* INFORMATION SHOWN:
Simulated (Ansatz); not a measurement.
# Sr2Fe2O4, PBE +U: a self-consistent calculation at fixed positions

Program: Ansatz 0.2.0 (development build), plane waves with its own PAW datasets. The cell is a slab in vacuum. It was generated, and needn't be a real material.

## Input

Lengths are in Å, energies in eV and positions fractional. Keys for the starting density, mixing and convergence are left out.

* REQUIREMENT:
The entries shown above should be duplicated exactly.

* WRITTEN SOLUTION:
Simulated (Ansatz); not a measurement.
# Sr2Fe2O4, PBE +U: a self-consistent calculation at fixed positions

Program: Ansatz 0.2.0 (development build), plane waves with its own PAW datasets. The cell is a slab in vacuum. It was generated, and needn't be a real material.

## Input

Lengths are in Å, energies in eV and positions fractional. Keys for the starting density, mixing and convergence are left out.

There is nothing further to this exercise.